→ **ASSIGNED TASK**: Give every line of the listing word for word, beginning at the first and including the line with "Caveat: spin-orbit coupling" as the last.

***

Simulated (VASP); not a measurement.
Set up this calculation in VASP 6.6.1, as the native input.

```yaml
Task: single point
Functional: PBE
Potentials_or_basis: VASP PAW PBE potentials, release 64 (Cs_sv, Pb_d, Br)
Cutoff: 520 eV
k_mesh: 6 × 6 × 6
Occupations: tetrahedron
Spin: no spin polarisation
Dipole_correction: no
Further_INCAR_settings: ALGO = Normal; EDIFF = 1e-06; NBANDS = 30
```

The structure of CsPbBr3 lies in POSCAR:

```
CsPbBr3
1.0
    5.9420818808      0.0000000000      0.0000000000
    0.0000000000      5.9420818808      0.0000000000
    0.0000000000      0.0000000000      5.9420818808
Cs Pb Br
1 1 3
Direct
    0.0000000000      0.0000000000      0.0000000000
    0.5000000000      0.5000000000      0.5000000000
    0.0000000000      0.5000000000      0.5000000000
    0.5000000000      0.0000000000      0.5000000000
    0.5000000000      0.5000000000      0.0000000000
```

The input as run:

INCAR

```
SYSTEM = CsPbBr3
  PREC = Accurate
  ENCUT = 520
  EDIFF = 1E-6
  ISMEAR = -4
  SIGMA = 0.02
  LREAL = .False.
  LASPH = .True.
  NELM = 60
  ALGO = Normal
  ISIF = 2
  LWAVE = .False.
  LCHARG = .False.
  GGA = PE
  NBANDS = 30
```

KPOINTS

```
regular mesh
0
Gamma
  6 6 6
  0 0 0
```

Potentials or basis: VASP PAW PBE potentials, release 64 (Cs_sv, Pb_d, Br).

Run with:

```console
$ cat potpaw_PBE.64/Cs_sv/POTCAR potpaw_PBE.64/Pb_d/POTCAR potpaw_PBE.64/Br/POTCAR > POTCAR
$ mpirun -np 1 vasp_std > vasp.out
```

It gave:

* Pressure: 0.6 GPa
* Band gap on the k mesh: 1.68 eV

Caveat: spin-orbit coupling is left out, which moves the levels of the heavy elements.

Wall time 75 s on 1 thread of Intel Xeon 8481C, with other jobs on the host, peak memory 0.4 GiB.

***

→ **WRITTEN SOLUTION**:
Simulated (VASP); not a measurement.
Set up this calculation in VASP 6.6.1, as the native input.

```yaml
Task: single point
Functional: PBE
Potentials_or_basis: VASP PAW PBE potentials, release 64 (Cs_sv, Pb_d, Br)
Cutoff: 520 eV
k_mesh: 6 × 6 × 6
Occupations: tetrahedron
Spin: no spin polarisation
Dipole_correction: no
Further_INCAR_settings: ALGO = Normal; EDIFF = 1e-06; NBANDS = 30
```

The structure of CsPbBr3 lies in POSCAR:

```
CsPbBr3
1.0
    5.9420818808      0.0000000000      0.0000000000
    0.0000000000      5.9420818808      0.0000000000
    0.0000000000      0.0000000000      5.9420818808
Cs Pb Br
1 1 3
Direct
    0.0000000000      0.0000000000      0.0000000000
    0.5000000000      0.5000000000      0.5000000000
    0.0000000000      0.5000000000      0.5000000000
    0.5000000000      0.0000000000      0.5000000000
    0.5000000000      0.5000000000      0.0000000000
```

The input as run:

INCAR

```
SYSTEM = CsPbBr3
  PREC = Accurate
  ENCUT = 520
  EDIFF = 1E-6
  ISMEAR = -4
  SIGMA = 0.02
  LREAL = .False.
  LASPH = .True.
  NELM = 60
  ALGO = Normal
  ISIF = 2
  LWAVE = .False.
  LCHARG = .False.
  GGA = PE
  NBANDS = 30
```

KPOINTS

```
regular mesh
0
Gamma
  6 6 6
  0 0 0
```

Potentials or basis: VASP PAW PBE potentials, release 64 (Cs_sv, Pb_d, Br).

Run with:

```console
$ cat potpaw_PBE.64/Cs_sv/POTCAR potpaw_PBE.64/Pb_d/POTCAR potpaw_PBE.64/Br/POTCAR > POTCAR
$ mpirun -np 1 vasp_std > vasp.out
```

It gave:

* Pressure: 0.6 GPa
* Band gap on the k mesh: 1.68 eV

Caveat: spin-orbit coupling is left out, which moves the levels of the heavy elements.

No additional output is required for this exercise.